(Available data Opens)
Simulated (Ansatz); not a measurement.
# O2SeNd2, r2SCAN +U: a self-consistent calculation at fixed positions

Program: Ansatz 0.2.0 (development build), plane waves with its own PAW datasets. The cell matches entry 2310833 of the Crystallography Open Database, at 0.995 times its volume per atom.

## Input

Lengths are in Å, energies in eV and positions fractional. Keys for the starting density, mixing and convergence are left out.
(Available data Closes)

From the top of the material above, print every line exactly, ending with the line that holds "# O2SeNd2, r2SCAN".

▶ [Worked solution]:
Simulated (Ansatz); not a measurement.
# O2SeNd2, r2SCAN +U: a self-consistent calculation at fixed positions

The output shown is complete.